> EXERCISE: Up to and including the line that contains "crystal as given**", write out each line of the material from its first line, exactly.

*** Opening PROVIDED DATA ***

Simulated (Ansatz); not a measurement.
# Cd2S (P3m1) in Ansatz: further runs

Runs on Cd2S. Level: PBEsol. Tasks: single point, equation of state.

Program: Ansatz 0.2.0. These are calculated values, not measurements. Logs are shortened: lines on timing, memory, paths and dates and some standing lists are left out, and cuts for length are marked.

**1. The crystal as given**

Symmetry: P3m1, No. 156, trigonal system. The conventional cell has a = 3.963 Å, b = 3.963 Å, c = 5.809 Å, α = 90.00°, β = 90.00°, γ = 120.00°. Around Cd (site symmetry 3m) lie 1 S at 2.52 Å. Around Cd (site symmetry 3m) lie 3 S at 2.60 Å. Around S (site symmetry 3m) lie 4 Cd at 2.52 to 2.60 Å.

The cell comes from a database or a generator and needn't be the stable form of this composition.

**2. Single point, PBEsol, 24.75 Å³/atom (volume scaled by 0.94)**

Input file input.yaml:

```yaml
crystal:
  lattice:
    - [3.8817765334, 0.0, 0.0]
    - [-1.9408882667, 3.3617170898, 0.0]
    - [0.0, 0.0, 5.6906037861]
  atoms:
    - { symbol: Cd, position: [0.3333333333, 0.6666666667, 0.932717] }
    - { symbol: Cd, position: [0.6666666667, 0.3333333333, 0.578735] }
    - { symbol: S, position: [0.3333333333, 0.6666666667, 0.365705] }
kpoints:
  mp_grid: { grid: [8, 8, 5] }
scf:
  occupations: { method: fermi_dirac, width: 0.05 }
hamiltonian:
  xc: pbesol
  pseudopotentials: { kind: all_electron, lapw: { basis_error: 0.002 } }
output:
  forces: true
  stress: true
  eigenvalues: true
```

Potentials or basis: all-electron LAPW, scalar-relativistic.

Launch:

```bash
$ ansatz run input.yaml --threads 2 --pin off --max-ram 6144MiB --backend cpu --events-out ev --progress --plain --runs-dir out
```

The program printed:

*** Closing PROVIDED DATA ***

> RESPONSE BOX:
Simulated (Ansatz); not a measurement.
# Cd2S (P3m1) in Ansatz: further runs

Runs on Cd2S. Level: PBEsol. Tasks: single point, equation of state.

Program: Ansatz 0.2.0. These are calculated values, not measurements. Logs are shortened: lines on timing, memory, paths and dates and some standing lists are left out, and cuts for length are marked.

**1. The crystal as given**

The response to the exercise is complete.